══════
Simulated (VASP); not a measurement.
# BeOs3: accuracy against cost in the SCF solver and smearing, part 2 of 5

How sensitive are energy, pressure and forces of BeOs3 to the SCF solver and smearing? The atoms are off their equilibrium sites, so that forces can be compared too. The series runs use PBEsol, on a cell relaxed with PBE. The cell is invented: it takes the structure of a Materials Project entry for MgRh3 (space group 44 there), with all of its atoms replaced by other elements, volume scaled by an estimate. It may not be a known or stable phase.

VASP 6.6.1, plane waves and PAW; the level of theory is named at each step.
══════

▸ **Work task**
Transcribe the records exactly as they appear.

▸ **Task solution**
Simulated (VASP); not a measurement.
# BeOs3: accuracy against cost in the SCF solver and smearing, part 2 of 5

How sensitive are energy, pressure and forces of BeOs3 to the SCF solver and smearing? The atoms are off their equilibrium sites, so that forces can be compared too. The series runs use PBEsol, on a cell relaxed with PBE. The cell is invented: it takes the structure of a Materials Project entry for MgRh3 (space group 44 there), with all of its atoms replaced by other elements, volume scaled by an estimate. It may not be a known or stable phase.

VASP 6.6.1, plane waves and PAW; the level of theory is named at each step.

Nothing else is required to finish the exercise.